◆ **RECORD SET**
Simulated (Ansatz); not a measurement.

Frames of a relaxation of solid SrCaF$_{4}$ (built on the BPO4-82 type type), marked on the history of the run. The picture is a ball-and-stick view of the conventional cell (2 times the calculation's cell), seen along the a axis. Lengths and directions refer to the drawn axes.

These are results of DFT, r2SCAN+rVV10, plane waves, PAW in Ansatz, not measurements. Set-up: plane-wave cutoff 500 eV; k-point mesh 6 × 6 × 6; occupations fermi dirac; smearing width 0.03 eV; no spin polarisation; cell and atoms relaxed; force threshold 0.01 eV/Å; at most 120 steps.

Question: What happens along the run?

◆ **EXERCISE**
The answer should contain only the lines from the first line of the entries through the line holding "These are results", each exactly as written.

◆ **ANSWER SPACE**
Simulated (Ansatz); not a measurement.

Frames of a relaxation of solid SrCaF$_{4}$ (built on the BPO4-82 type type), marked on the history of the run. The picture is a ball-and-stick view of the conventional cell (2 times the calculation's cell), seen along the a axis. Lengths and directions refer to the drawn axes.

These are results of DFT, r2SCAN+rVV10, plane waves, PAW in Ansatz, not measurements. Set-up: plane-wave cutoff 500 eV; k-point mesh 6 × 6 × 6; occupations fermi dirac; smearing width 0.03 eV; no spin polarisation; cell and atoms relaxed; force threshold 0.01 eV/Å; at most 120 steps.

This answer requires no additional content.